Write out, word for word, the first line of the data below and every line after it through the one containing "chain of runs**".

= Beginning of Section =

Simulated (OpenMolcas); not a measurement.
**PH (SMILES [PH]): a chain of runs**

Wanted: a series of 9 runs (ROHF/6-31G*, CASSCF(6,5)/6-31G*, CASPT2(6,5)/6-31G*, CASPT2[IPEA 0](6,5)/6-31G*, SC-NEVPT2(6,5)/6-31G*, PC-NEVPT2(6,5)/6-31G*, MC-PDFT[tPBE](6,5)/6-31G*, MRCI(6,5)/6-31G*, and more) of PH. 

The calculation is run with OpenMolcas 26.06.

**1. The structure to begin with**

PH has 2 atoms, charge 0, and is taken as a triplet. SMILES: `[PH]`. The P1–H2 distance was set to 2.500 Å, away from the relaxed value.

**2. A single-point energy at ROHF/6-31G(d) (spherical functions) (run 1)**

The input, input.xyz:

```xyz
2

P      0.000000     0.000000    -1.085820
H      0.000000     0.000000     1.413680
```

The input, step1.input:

= End of Section =

Answer area.
Simulated (OpenMolcas); not a measurement.
**PH (SMILES [PH]): a chain of runs**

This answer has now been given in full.